* [REQUIRED ACTION]
Output each entry exactly; skip nothing.

* [EXERCISE DATA]
***
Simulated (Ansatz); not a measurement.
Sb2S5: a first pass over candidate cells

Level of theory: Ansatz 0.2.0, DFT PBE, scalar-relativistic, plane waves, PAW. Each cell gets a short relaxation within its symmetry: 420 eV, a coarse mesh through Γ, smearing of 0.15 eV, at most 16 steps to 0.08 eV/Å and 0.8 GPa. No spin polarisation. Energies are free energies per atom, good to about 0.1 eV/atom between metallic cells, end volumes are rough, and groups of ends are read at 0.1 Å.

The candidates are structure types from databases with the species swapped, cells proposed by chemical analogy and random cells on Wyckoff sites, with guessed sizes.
***

* [EXERCISE RESPONSE]
Simulated (Ansatz); not a measurement.
Sb2S5: a first pass over candidate cells

Level of theory: Ansatz 0.2.0, DFT PBE, scalar-relativistic, plane waves, PAW. Each cell gets a short relaxation within its symmetry: 420 eV, a coarse mesh through Γ, smearing of 0.15 eV, at most 16 steps to 0.08 eV/Å and 0.8 GPa. No spin polarisation. Energies are free energies per atom, good to about 0.1 eV/atom between metallic cells, end volumes are rough, and groups of ends are read at 0.1 Å.

The candidates are structure types from databases with the species swapped, cells proposed by chemical analogy and random cells on Wyckoff sites, with guessed sizes.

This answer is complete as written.